******

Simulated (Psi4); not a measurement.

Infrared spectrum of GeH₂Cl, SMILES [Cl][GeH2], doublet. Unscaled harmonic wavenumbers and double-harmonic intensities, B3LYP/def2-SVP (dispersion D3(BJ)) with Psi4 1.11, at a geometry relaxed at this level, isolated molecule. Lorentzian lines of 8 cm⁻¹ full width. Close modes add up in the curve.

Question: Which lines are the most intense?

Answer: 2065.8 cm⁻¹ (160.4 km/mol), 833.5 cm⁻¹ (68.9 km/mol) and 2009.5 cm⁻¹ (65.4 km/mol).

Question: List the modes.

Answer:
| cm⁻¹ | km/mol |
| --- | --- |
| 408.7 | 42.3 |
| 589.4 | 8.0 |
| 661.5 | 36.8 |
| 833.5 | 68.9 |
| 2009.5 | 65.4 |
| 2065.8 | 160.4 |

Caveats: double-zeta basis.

******

■ **WORK ITEM**
Every record is to be written out verbatim.

■ **WRITTEN SOLUTION**
Simulated (Psi4); not a measurement.

Infrared spectrum of GeH₂Cl, SMILES [Cl][GeH2], doublet. Unscaled harmonic wavenumbers and double-harmonic intensities, B3LYP/def2-SVP (dispersion D3(BJ)) with Psi4 1.11, at a geometry relaxed at this level, isolated molecule. Lorentzian lines of 8 cm⁻¹ full width. Close modes add up in the curve.

Question: Which lines are the most intense?

Answer: 2065.8 cm⁻¹ (160.4 km/mol), 833.5 cm⁻¹ (68.9 km/mol) and 2009.5 cm⁻¹ (65.4 km/mol).

Question: List the modes.

Answer:
| cm⁻¹ | km/mol |
| --- | --- |
| 408.7 | 42.3 |
| 589.4 | 8.0 |
| 661.5 | 36.8 |
| 833.5 | 68.9 |
| 2009.5 | 65.4 |
| 2065.8 | 160.4 |

Caveats: double-zeta basis.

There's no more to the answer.